**Recorded information:**
╭──

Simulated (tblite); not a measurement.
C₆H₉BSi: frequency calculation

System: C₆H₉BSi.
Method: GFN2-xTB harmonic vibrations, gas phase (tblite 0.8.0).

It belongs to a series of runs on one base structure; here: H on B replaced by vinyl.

╰──

**Work item:**
Retype every record without alteration.

**Written answer:**
Simulated (tblite); not a measurement.
C₆H₉BSi: frequency calculation

System: C₆H₉BSi.
Method: GFN2-xTB harmonic vibrations, gas phase (tblite 0.8.0).

It belongs to a series of runs on one base structure; here: H on B replaced by vinyl.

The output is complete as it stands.